> REQUIREMENT:
Among the records below, find the line that has "5.4380 | −0.029 | −0.05 |"; from there, give the lines again exactly, and stop after the line that has "left out above.".

......

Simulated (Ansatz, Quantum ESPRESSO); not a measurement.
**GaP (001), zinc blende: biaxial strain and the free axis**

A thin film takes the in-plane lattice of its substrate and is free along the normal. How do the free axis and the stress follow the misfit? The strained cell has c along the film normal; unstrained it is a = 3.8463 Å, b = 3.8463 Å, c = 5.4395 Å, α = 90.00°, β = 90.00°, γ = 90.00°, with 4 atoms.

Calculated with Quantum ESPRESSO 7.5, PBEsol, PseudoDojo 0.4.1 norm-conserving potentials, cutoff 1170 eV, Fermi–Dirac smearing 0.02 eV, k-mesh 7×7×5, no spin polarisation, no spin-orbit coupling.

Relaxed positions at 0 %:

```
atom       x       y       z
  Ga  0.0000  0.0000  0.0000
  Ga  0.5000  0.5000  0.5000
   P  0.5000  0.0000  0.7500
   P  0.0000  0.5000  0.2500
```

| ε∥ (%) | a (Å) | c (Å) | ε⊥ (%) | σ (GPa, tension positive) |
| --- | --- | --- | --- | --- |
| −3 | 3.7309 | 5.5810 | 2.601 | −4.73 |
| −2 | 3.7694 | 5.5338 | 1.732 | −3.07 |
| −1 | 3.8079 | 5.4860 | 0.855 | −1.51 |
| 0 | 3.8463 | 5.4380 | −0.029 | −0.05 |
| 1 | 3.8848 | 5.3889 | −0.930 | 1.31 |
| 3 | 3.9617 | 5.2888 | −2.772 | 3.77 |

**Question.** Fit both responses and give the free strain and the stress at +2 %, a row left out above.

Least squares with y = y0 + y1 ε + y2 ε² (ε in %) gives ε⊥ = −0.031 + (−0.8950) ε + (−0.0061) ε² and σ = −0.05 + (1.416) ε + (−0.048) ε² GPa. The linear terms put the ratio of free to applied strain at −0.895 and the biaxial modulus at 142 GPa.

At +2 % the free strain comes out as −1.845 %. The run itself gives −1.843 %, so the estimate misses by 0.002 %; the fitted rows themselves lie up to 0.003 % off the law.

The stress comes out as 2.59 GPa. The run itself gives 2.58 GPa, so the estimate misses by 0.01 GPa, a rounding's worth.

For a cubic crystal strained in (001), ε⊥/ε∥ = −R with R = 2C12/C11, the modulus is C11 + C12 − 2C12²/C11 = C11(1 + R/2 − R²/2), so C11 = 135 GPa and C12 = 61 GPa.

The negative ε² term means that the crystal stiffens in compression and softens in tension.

......

> TASK SOLUTION:
| 0 | 3.8463 | 5.4380 | −0.029 | −0.05 |
| 1 | 3.8848 | 5.3889 | −0.930 | 1.31 |
| 3 | 3.9617 | 5.2888 | −2.772 | 3.77 |

**Question.** Fit both responses and give the free strain and the stress at +2 %, a row left out above.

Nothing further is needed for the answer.